◆ **BRIEF**: Nothing in the data below may be left out; return all of it exactly.

◆ **DATA**:
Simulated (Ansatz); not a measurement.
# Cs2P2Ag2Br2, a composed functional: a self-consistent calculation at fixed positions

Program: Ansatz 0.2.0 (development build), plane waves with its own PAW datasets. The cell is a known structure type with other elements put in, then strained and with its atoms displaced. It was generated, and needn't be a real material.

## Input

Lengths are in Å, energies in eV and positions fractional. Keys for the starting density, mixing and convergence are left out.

◆ **EXPECTED ANSWER**:
Simulated (Ansatz); not a measurement.
# Cs2P2Ag2Br2, a composed functional: a self-consistent calculation at fixed positions

Program: Ansatz 0.2.0 (development build), plane waves with its own PAW datasets. The cell is a known structure type with other elements put in, then strained and with its atoms displaced. It was generated, and needn't be a real material.

## Input

Lengths are in Å, energies in eV and positions fractional. Keys for the starting density, mixing and convergence are left out.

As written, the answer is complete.